● **Dataset**
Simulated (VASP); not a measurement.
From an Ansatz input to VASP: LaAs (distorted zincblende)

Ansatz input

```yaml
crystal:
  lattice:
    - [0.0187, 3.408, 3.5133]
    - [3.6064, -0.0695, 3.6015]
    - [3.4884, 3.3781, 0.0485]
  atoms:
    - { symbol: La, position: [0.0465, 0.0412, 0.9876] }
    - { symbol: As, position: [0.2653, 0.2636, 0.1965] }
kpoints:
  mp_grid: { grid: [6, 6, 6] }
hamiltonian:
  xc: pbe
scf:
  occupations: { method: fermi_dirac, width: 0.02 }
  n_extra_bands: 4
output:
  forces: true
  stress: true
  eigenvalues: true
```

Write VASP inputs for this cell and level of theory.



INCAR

● **Activity**
Print only the lines that run from the start of the listing to the line bearing "Write VASP inputs"; please keep the first line and that last one, exactly as they appear.

● **Written answer**
Simulated (VASP); not a measurement.
From an Ansatz input to VASP: LaAs (distorted zincblende)

Ansatz input

```yaml
crystal:
  lattice:
    - [0.0187, 3.408, 3.5133]
    - [3.6064, -0.0695, 3.6015]
    - [3.4884, 3.3781, 0.0485]
  atoms:
    - { symbol: La, position: [0.0465, 0.0412, 0.9876] }
    - { symbol: As, position: [0.2653, 0.2636, 0.1965] }
kpoints:
  mp_grid: { grid: [6, 6, 6] }
hamiltonian:
  xc: pbe
scf:
  occupations: { method: fermi_dirac, width: 0.02 }
  n_extra_bands: 4
output:
  forces: true
  stress: true
  eigenvalues: true
```

Write VASP inputs for this cell and level of theory.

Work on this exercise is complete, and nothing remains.